• Required action
Write out the data below exactly, beginning with the first line and ending once the line that has "# F6Cs2Au, r2SCAN: a" is written.

• Records shown
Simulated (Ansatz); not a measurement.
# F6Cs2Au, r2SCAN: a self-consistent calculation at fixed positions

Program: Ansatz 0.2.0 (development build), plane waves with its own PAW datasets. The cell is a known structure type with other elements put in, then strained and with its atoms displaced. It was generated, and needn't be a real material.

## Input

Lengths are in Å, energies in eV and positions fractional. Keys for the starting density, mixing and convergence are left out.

• Task solution
Simulated (Ansatz); not a measurement.
# F6Cs2Au, r2SCAN: a self-consistent calculation at fixed positions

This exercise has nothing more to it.